- Input data:
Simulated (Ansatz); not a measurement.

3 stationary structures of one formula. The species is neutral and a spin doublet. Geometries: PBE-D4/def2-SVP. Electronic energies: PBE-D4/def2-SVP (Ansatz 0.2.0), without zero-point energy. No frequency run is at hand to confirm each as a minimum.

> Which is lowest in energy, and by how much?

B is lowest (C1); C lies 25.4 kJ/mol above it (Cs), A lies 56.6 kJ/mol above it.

- Task item:
Could every record be printed again exactly as it reads?

- Response box:
Simulated (Ansatz); not a measurement.

3 stationary structures of one formula. The species is neutral and a spin doublet. Geometries: PBE-D4/def2-SVP. Electronic energies: PBE-D4/def2-SVP (Ansatz 0.2.0), without zero-point energy. No frequency run is at hand to confirm each as a minimum.

> Which is lowest in energy, and by how much?

B is lowest (C1); C lies 25.4 kJ/mol above it (Cs), A lies 56.6 kJ/mol above it.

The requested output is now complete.